━━━
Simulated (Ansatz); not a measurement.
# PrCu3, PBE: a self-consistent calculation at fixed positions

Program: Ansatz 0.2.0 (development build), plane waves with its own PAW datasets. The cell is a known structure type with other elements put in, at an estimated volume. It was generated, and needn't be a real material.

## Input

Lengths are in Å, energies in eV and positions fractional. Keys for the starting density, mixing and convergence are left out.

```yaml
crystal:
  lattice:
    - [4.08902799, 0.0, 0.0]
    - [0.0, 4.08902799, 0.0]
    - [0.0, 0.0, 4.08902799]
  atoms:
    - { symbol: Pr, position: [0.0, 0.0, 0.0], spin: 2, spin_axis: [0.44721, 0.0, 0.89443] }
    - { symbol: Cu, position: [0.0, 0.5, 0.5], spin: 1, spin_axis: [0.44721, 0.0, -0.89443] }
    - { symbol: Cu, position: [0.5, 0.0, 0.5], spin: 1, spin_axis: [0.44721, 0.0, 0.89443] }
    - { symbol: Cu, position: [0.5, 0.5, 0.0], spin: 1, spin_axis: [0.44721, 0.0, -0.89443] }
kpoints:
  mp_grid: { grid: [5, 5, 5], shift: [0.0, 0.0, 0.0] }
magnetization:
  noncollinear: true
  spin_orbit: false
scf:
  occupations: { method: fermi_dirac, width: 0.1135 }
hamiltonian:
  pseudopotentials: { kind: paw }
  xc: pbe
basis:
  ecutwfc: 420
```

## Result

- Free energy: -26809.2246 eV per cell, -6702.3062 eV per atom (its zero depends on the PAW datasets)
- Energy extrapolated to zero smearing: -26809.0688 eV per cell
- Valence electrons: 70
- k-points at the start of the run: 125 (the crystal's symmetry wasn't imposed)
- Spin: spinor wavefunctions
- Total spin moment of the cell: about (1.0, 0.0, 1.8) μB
━━━

• [Task item] What you give back must match the material exactly, beginning with its first line and ending with the line holding "# PrCu3, PBE: a".

• [Answer section]
Simulated (Ansatz); not a measurement.
# PrCu3, PBE: a self-consistent calculation at fixed positions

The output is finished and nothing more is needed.